» **REQUIREMENT**: Using the entries that follow, write out the line containing "Level of theory: Ansatz", the line containing "Answer: C–C (1.52", and every line between them, exactly and nothing else.

» **RECORDS SUPPLIED**:
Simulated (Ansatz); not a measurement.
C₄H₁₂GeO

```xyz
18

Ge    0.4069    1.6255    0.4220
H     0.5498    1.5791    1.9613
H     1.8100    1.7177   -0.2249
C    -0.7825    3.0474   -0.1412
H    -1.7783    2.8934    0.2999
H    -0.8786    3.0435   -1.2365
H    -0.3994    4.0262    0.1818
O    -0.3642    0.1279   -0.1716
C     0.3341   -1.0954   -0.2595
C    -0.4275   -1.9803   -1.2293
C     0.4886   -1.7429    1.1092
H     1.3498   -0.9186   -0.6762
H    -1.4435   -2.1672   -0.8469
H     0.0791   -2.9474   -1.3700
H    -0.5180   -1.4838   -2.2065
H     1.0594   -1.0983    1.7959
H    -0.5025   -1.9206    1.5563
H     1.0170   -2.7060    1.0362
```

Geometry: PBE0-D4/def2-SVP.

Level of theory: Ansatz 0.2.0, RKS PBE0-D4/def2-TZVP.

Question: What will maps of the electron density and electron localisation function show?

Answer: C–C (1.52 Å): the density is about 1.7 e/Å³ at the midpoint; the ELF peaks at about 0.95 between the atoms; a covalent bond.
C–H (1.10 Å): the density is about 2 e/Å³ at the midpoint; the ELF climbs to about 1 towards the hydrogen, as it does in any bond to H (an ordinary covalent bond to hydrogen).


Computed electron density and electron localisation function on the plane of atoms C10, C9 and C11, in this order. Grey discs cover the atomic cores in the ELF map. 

» **ANSWER SECTION**:
Level of theory: Ansatz 0.2.0, RKS PBE0-D4/def2-TZVP.

Question: What will maps of the electron density and electron localisation function show?

Answer: C–C (1.52 Å): the density is about 1.7 e/Å³ at the midpoint; the ELF peaks at about 0.95 between the atoms; a covalent bond.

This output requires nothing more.